■ Work request
Repeat exactly, please, the lines that begin at the start of the listing and end at the line holding "Some entries are withheld; supply them.".

══ Source material

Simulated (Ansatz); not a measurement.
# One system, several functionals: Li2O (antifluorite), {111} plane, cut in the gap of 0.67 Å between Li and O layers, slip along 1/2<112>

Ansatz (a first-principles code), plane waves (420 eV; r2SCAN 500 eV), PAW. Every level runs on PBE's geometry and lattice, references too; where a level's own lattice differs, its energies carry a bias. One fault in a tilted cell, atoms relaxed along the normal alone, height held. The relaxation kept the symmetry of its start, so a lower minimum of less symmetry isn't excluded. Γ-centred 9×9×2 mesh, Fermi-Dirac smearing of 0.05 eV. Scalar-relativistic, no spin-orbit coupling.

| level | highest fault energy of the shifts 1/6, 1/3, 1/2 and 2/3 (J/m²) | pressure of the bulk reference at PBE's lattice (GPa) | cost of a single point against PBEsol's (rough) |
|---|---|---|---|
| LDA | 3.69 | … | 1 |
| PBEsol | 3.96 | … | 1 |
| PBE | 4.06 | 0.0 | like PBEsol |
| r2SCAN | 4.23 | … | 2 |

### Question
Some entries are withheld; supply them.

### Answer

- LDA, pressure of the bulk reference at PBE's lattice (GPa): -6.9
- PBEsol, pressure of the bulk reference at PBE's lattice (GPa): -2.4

════

■ Task answer
Simulated (Ansatz); not a measurement.
# One system, several functionals: Li2O (antifluorite), {111} plane, cut in the gap of 0.67 Å between Li and O layers, slip along 1/2<112>

Ansatz (a first-principles code), plane waves (420 eV; r2SCAN 500 eV), PAW. Every level runs on PBE's geometry and lattice, references too; where a level's own lattice differs, its energies carry a bias. One fault in a tilted cell, atoms relaxed along the normal alone, height held. The relaxation kept the symmetry of its start, so a lower minimum of less symmetry isn't excluded. Γ-centred 9×9×2 mesh, Fermi-Dirac smearing of 0.05 eV. Scalar-relativistic, no spin-orbit coupling.

| level | highest fault energy of the shifts 1/6, 1/3, 1/2 and 2/3 (J/m²) | pressure of the bulk reference at PBE's lattice (GPa) | cost of a single point against PBEsol's (rough) |
|---|---|---|---|
| LDA | 3.69 | … | 1 |
| PBEsol | 3.96 | … | 1 |
| PBE | 4.06 | 0.0 | like PBEsol |
| r2SCAN | 4.23 | … | 2 |

### Question
Some entries are withheld; supply them.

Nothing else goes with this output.